___ Provided records
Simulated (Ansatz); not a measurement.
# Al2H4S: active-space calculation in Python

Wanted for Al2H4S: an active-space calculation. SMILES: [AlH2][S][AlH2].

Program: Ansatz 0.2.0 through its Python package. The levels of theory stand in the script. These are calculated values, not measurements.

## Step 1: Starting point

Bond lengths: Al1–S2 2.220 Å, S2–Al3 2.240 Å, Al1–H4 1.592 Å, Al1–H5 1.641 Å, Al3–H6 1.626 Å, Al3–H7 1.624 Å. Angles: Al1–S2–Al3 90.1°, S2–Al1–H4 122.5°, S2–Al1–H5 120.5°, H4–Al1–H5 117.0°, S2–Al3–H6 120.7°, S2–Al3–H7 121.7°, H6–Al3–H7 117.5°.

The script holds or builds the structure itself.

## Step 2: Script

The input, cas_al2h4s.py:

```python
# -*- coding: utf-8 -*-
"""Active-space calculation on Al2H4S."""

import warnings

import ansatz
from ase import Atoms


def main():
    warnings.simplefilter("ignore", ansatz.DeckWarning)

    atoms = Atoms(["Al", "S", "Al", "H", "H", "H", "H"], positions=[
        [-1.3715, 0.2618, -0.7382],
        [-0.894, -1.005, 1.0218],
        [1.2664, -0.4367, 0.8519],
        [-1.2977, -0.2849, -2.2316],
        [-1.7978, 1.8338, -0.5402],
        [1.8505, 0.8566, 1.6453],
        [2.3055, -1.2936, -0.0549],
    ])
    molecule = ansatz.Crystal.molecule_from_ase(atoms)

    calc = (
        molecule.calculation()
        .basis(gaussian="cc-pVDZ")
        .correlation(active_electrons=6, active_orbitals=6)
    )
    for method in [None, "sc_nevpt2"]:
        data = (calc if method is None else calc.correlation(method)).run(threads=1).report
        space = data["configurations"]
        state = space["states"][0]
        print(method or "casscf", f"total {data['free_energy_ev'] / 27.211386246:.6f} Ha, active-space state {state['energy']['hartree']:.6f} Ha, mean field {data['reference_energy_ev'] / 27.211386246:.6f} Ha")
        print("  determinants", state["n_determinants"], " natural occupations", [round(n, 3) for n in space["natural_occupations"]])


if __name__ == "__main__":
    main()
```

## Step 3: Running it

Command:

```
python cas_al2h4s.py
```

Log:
______

- [Work order] Give back exactly the lines of the listing above, starting with its first line and ending with the line that holds "## Step 1: Starting point".

- [Task result]
Simulated (Ansatz); not a measurement.
# Al2H4S: active-space calculation in Python

Wanted for Al2H4S: an active-space calculation. SMILES: [AlH2][S][AlH2].

Program: Ansatz 0.2.0 through its Python package. The levels of theory stand in the script. These are calculated values, not measurements.

## Step 1: Starting point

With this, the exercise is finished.